Content starts

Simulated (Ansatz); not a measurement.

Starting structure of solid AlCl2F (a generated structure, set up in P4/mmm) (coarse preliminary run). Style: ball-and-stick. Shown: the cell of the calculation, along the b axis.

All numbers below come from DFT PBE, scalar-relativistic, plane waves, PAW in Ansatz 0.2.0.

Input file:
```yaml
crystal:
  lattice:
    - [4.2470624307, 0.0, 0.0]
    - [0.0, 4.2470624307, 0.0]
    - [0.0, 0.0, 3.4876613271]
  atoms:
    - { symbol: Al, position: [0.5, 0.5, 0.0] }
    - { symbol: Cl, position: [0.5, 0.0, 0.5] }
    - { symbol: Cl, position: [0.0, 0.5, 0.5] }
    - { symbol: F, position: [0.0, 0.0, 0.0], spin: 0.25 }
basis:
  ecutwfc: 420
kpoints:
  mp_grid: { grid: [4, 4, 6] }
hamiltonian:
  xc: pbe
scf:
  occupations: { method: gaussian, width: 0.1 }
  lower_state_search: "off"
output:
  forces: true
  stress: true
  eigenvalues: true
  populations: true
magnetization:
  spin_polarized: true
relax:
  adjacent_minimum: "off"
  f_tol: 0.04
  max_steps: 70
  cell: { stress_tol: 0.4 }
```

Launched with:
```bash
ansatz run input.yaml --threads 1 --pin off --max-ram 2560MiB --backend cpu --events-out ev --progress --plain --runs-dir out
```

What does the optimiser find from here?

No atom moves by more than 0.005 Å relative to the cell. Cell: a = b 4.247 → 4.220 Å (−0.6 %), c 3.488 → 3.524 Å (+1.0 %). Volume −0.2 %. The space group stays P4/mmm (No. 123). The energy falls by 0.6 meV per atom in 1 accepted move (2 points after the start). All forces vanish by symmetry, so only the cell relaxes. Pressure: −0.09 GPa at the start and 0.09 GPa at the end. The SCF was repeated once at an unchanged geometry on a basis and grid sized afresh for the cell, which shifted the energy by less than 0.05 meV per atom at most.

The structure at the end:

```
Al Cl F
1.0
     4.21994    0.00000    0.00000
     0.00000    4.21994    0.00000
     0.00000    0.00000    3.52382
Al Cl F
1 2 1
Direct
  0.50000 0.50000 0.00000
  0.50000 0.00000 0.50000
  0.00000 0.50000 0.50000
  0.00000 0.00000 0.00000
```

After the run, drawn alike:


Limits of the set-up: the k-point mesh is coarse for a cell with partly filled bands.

Content ends

Work request: Both the line containing "The structure at" and the line containing "After the run, drawn" belong in the answer. Print them and every line above that falls between them exactly, and no others.

Exercise answer:
The structure at the end:

```
Al Cl F
1.0
     4.21994    0.00000    0.00000
     0.00000    4.21994    0.00000
     0.00000    0.00000    3.52382
Al Cl F
1 2 1
Direct
  0.50000 0.50000 0.00000
  0.50000 0.00000 0.50000
  0.00000 0.50000 0.50000
  0.00000 0.00000 0.00000
```

After the run, drawn alike:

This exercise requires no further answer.